◆ Assigned task ◆
Working from the entries below, give again each line from the first through the one containing "Problem. How long", exactly and with nothing else.

-- -- --

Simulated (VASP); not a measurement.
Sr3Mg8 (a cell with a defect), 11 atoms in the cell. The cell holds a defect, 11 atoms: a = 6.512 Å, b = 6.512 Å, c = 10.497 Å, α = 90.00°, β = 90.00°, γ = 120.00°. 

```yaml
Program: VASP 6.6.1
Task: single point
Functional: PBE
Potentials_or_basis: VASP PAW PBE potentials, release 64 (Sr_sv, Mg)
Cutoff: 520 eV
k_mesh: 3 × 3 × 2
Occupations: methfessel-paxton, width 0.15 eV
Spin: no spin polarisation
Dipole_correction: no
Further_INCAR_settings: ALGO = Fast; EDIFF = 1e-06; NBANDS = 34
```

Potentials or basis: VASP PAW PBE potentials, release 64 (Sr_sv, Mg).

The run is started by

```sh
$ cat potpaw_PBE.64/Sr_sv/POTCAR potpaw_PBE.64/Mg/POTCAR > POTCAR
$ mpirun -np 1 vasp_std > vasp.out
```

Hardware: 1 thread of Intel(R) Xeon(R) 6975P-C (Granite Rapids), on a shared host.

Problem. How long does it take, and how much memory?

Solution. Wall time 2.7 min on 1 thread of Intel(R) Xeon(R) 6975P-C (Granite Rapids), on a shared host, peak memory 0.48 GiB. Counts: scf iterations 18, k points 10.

-- -- --

◆ Answer area ◆
Simulated (VASP); not a measurement.
Sr3Mg8 (a cell with a defect), 11 atoms in the cell. The cell holds a defect, 11 atoms: a = 6.512 Å, b = 6.512 Å, c = 10.497 Å, α = 90.00°, β = 90.00°, γ = 120.00°. 

```yaml
Program: VASP 6.6.1
Task: single point
Functional: PBE
Potentials_or_basis: VASP PAW PBE potentials, release 64 (Sr_sv, Mg)
Cutoff: 520 eV
k_mesh: 3 × 3 × 2
Occupations: methfessel-paxton, width 0.15 eV
Spin: no spin polarisation
Dipole_correction: no
Further_INCAR_settings: ALGO = Fast; EDIFF = 1e-06; NBANDS = 34
```

Potentials or basis: VASP PAW PBE potentials, release 64 (Sr_sv, Mg).

The run is started by

```sh
$ cat potpaw_PBE.64/Sr_sv/POTCAR potpaw_PBE.64/Mg/POTCAR > POTCAR
$ mpirun -np 1 vasp_std > vasp.out
```

Hardware: 1 thread of Intel(R) Xeon(R) 6975P-C (Granite Rapids), on a shared host.

Problem. How long does it take, and how much memory?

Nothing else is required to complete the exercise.